>>
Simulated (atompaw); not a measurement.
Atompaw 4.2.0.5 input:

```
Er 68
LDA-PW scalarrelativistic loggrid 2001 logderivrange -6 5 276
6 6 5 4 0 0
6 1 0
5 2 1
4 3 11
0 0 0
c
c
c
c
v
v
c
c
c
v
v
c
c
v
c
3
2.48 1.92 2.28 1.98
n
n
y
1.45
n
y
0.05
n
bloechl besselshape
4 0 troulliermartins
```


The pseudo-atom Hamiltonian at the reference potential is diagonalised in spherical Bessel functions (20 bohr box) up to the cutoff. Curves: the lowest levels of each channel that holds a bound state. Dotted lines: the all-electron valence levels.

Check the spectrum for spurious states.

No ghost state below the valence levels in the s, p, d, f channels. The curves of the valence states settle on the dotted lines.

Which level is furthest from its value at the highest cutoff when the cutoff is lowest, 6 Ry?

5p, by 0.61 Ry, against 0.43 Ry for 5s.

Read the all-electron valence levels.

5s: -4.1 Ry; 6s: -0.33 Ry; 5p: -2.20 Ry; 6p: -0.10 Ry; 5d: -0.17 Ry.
<<

Taking the listing above as the source, transcribe only the lines starting at the line with "No ghost state" and going through the line with "Read the all-electron valence levels.", unaltered and with both ends included.

No ghost state below the valence levels in the s, p, d, f channels. The curves of the valence states settle on the dotted lines.

Which level is furthest from its value at the highest cutoff when the cutoff is lowest, 6 Ry?

5p, by 0.61 Ry, against 0.43 Ry for 5s.

Read the all-electron valence levels.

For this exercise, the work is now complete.